####

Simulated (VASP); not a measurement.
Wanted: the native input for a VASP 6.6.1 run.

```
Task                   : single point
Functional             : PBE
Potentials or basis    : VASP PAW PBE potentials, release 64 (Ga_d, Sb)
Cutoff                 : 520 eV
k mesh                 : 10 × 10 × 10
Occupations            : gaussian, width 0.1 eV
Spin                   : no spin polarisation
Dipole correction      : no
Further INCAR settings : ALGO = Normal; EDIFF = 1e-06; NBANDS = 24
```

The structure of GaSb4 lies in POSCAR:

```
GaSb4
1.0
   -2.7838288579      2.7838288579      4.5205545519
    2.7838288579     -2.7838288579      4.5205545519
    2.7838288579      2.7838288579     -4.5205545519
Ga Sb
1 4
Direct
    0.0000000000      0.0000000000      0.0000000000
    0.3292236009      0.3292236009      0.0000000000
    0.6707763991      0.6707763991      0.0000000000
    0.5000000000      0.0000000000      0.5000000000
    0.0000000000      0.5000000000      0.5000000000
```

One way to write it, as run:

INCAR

####

Assignment >>
Exactly as they stand, please print the lines from the first line of the records above down to the line that includes "One way to write", both of those included and no others.

Task result >>
Simulated (VASP); not a measurement.
Wanted: the native input for a VASP 6.6.1 run.

```
Task                   : single point
Functional             : PBE
Potentials or basis    : VASP PAW PBE potentials, release 64 (Ga_d, Sb)
Cutoff                 : 520 eV
k mesh                 : 10 × 10 × 10
Occupations            : gaussian, width 0.1 eV
Spin                   : no spin polarisation
Dipole correction      : no
Further INCAR settings : ALGO = Normal; EDIFF = 1e-06; NBANDS = 24
```

The structure of GaSb4 lies in POSCAR:

```
GaSb4
1.0
   -2.7838288579      2.7838288579      4.5205545519
    2.7838288579     -2.7838288579      4.5205545519
    2.7838288579      2.7838288579     -4.5205545519
Ga Sb
1 4
Direct
    0.0000000000      0.0000000000      0.0000000000
    0.3292236009      0.3292236009      0.0000000000
    0.6707763991      0.6707763991      0.0000000000
    0.5000000000      0.0000000000      0.5000000000
    0.0000000000      0.5000000000      0.5000000000
```

One way to write it, as run:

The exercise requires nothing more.